> [ACTIVITY]
Return verbatim every line from the first line of the data below to the line that contains "A thin film", inclusive, and no further.

> [INFORMATION SHOWN]
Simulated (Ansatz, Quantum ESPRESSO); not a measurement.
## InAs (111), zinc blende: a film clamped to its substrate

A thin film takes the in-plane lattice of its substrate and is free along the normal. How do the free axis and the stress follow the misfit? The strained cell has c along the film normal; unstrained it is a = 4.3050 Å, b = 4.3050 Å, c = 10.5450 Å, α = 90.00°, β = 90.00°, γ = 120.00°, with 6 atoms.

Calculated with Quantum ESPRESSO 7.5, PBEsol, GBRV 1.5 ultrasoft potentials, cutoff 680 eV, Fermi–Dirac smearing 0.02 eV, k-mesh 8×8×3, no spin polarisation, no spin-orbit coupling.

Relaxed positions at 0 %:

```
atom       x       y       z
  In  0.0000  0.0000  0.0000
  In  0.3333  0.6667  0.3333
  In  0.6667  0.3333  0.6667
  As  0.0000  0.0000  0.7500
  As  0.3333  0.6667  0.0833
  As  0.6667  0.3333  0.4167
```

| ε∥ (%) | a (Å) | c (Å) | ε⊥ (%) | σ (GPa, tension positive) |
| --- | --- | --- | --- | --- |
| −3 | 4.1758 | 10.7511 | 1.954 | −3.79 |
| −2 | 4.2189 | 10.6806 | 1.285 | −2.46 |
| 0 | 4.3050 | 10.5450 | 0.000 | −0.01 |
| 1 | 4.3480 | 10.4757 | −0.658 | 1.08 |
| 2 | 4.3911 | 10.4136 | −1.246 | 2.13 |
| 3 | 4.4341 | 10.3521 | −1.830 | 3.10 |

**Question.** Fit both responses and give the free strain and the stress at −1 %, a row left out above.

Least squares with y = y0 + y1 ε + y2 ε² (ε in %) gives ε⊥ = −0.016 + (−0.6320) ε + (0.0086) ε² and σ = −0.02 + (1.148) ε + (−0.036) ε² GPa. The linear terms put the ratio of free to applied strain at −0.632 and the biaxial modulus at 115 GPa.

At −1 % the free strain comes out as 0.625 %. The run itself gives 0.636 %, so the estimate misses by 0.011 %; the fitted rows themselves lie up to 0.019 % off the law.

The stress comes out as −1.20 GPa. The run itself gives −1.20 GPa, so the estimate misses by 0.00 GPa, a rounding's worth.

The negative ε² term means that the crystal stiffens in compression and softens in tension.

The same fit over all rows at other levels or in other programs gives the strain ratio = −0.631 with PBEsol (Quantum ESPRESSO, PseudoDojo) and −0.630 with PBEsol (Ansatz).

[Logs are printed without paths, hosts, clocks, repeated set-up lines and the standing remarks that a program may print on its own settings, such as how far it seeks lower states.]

> [WRITTEN REPLY]
Simulated (Ansatz, Quantum ESPRESSO); not a measurement.
## InAs (111), zinc blende: a film clamped to its substrate

A thin film takes the in-plane lattice of its substrate and is free along the normal. How do the free axis and the stress follow the misfit? The strained cell has c along the film normal; unstrained it is a = 4.3050 Å, b = 4.3050 Å, c = 10.5450 Å, α = 90.00°, β = 90.00°, γ = 120.00°, with 6 atoms.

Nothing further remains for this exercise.